> [Information shown]
________________________

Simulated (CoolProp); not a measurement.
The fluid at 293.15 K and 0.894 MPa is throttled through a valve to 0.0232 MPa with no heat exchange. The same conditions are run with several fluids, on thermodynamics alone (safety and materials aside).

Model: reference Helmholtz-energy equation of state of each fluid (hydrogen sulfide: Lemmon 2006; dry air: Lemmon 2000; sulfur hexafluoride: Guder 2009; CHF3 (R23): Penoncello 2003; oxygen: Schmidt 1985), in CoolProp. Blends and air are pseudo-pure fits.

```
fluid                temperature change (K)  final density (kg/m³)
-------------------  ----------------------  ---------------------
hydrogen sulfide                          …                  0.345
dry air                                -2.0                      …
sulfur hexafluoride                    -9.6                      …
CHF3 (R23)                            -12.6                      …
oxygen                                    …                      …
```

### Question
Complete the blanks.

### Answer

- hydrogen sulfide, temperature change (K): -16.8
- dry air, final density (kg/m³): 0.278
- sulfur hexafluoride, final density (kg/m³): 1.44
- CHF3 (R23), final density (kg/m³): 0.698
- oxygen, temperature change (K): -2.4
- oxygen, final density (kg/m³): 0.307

________________________

Write out, from the lines above, only those from the line with "Complete the blanks." to the line with "- oxygen, temperature change (K): -2.4", exactly as given, including the first and the last.

Complete the blanks.

### Answer

- hydrogen sulfide, temperature change (K): -16.8
- dry air, final density (kg/m³): 0.278
- sulfur hexafluoride, final density (kg/m³): 1.44
- CHF3 (R23), final density (kg/m³): 0.698
- oxygen, temperature change (K): -2.4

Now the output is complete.